· · · · ·

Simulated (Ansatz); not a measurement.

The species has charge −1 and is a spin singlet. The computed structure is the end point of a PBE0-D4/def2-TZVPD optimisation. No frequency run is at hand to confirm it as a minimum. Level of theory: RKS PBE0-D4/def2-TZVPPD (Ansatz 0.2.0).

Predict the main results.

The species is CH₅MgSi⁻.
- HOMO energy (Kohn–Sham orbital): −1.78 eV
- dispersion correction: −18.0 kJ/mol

· · · · ·

*Required action*:
Each entry is to be output exactly as it was written.

*Exercise answer*:
Simulated (Ansatz); not a measurement.

The species has charge −1 and is a spin singlet. The computed structure is the end point of a PBE0-D4/def2-TZVPD optimisation. No frequency run is at hand to confirm it as a minimum. Level of theory: RKS PBE0-D4/def2-TZVPPD (Ansatz 0.2.0).

Predict the main results.

The species is CH₅MgSi⁻.
- HOMO energy (Kohn–Sham orbital): −1.78 eV
- dispersion correction: −18.0 kJ/mol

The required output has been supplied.